Input data START
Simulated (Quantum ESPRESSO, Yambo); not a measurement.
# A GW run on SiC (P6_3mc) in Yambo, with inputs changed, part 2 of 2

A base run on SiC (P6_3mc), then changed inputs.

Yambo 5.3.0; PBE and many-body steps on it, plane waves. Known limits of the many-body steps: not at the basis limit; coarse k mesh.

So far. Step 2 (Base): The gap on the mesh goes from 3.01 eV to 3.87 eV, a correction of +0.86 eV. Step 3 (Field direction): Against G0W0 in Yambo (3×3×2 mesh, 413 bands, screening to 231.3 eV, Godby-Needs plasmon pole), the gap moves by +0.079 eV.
Input data END

Work instruction: Copy every record above exactly as it appears.

Written answer:
Simulated (Quantum ESPRESSO, Yambo); not a measurement.
# A GW run on SiC (P6_3mc) in Yambo, with inputs changed, part 2 of 2

A base run on SiC (P6_3mc), then changed inputs.

Yambo 5.3.0; PBE and many-body steps on it, plane waves. Known limits of the many-body steps: not at the basis limit; coarse k mesh.

So far. Step 2 (Base): The gap on the mesh goes from 3.01 eV to 3.87 eV, a correction of +0.86 eV. Step 3 (Field direction): Against G0W0 in Yambo (3×3×2 mesh, 413 bands, screening to 231.3 eV, Godby-Needs plasmon pole), the gap moves by +0.079 eV.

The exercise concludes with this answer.